________________________________________

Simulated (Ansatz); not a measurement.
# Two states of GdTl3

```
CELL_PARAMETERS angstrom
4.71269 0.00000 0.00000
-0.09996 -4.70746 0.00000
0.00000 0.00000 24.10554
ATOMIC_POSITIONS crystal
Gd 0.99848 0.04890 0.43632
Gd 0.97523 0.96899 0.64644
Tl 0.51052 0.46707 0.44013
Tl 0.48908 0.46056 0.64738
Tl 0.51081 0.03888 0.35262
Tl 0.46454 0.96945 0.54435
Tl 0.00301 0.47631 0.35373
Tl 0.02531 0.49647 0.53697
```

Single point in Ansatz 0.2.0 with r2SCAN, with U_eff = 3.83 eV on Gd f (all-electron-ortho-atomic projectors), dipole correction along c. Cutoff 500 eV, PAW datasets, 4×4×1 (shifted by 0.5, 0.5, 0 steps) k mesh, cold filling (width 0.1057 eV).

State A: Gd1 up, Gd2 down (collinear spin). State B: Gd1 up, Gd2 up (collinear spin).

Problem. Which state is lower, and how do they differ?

________________________________________

Set down every line of the listing again, exactly.

Result:
Simulated (Ansatz); not a measurement.
# Two states of GdTl3

```
CELL_PARAMETERS angstrom
4.71269 0.00000 0.00000
-0.09996 -4.70746 0.00000
0.00000 0.00000 24.10554
ATOMIC_POSITIONS crystal
Gd 0.99848 0.04890 0.43632
Gd 0.97523 0.96899 0.64644
Tl 0.51052 0.46707 0.44013
Tl 0.48908 0.46056 0.64738
Tl 0.51081 0.03888 0.35262
Tl 0.46454 0.96945 0.54435
Tl 0.00301 0.47631 0.35373
Tl 0.02531 0.49647 0.53697
```

Single point in Ansatz 0.2.0 with r2SCAN, with U_eff = 3.83 eV on Gd f (all-electron-ortho-atomic projectors), dipole correction along c. Cutoff 500 eV, PAW datasets, 4×4×1 (shifted by 0.5, 0.5, 0 steps) k mesh, cold filling (width 0.1057 eV).

State A: Gd1 up, Gd2 down (collinear spin). State B: Gd1 up, Gd2 up (collinear spin).

Problem. Which state is lower, and how do they differ?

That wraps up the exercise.